__Assignment__.
Copy the data as given. No line may be skipped.

__Extracted entries__.

★ ★ ★ ★ ★ ★ ★

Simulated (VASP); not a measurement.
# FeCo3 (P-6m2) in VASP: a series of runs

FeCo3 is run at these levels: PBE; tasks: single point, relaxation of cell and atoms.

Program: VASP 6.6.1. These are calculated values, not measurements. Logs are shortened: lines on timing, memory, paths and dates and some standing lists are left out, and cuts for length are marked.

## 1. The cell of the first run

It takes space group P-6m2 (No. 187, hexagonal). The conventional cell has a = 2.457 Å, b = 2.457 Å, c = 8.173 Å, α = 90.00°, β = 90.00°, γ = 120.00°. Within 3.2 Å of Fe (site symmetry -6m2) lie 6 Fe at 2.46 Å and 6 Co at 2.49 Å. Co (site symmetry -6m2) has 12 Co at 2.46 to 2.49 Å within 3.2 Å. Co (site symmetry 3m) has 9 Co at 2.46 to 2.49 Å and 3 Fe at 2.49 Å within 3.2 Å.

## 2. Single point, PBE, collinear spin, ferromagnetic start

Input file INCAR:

★ ★ ★ ★ ★ ★ ★

__Written solution__.
Simulated (VASP); not a measurement.
# FeCo3 (P-6m2) in VASP: a series of runs

FeCo3 is run at these levels: PBE; tasks: single point, relaxation of cell and atoms.

Program: VASP 6.6.1. These are calculated values, not measurements. Logs are shortened: lines on timing, memory, paths and dates and some standing lists are left out, and cuts for length are marked.

## 1. The cell of the first run

It takes space group P-6m2 (No. 187, hexagonal). The conventional cell has a = 2.457 Å, b = 2.457 Å, c = 8.173 Å, α = 90.00°, β = 90.00°, γ = 120.00°. Within 3.2 Å of Fe (site symmetry -6m2) lie 6 Fe at 2.46 Å and 6 Co at 2.49 Å. Co (site symmetry -6m2) has 12 Co at 2.46 to 2.49 Å within 3.2 Å. Co (site symmetry 3m) has 9 Co at 2.46 to 2.49 Å and 3 Fe at 2.49 Å within 3.2 Å.

## 2. Single point, PBE, collinear spin, ferromagnetic start

Input file INCAR:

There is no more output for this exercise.